──────── RECORDED INFORMATION ────────
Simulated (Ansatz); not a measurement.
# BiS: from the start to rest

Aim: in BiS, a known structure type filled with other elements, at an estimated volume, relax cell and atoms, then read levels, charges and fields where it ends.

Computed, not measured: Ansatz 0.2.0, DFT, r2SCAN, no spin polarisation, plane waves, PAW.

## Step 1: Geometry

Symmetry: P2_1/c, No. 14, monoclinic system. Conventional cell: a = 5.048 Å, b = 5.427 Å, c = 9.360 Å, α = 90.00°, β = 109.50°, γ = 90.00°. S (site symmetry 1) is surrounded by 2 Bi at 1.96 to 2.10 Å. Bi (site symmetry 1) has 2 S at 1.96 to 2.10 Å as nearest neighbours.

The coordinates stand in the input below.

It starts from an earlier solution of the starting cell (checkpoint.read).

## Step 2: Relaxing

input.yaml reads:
────────

- ACTION ITEM
Nothing past the line containing "## Step 2: Relaxing" should be restated; transcribe the material exactly from its first line through that line.

- ANSWER BOX
Simulated (Ansatz); not a measurement.
# BiS: from the start to rest

Aim: in BiS, a known structure type filled with other elements, at an estimated volume, relax cell and atoms, then read levels, charges and fields where it ends.

Computed, not measured: Ansatz 0.2.0, DFT, r2SCAN, no spin polarisation, plane waves, PAW.

## Step 1: Geometry

Symmetry: P2_1/c, No. 14, monoclinic system. Conventional cell: a = 5.048 Å, b = 5.427 Å, c = 9.360 Å, α = 90.00°, β = 109.50°, γ = 90.00°. S (site symmetry 1) is surrounded by 2 Bi at 1.96 to 2.10 Å. Bi (site symmetry 1) has 2 S at 1.96 to 2.10 Å as nearest neighbours.

The coordinates stand in the input below.

It starts from an earlier solution of the starting cell (checkpoint.read).

## Step 2: Relaxing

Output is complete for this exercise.